Give back exactly the lines of the entries below from the line with "Wanted: the spread" to the line with "Program: Ansatz 0.2.0.", inclusive, and only those.

___ Data for analysis
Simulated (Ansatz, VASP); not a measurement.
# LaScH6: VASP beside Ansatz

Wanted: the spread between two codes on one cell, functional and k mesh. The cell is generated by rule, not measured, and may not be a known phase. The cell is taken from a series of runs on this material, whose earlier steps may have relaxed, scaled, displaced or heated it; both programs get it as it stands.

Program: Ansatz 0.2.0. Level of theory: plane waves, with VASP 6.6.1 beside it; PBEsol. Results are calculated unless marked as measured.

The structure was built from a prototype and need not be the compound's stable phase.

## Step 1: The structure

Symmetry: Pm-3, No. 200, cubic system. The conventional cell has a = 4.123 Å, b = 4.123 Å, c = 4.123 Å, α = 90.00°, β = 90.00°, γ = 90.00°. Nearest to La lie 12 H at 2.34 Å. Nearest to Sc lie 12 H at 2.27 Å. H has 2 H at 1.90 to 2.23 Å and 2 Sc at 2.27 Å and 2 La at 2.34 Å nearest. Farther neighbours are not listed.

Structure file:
______

:: Problem solution ::
Wanted: the spread between two codes on one cell, functional and k mesh. The cell is generated by rule, not measured, and may not be a known phase. The cell is taken from a series of runs on this material, whose earlier steps may have relaxed, scaled, displaced or heated it; both programs get it as it stands.

Program: Ansatz 0.2.0. Level of theory: plane waves, with VASP 6.6.1 beside it; PBEsol. Results are calculated unless marked as measured.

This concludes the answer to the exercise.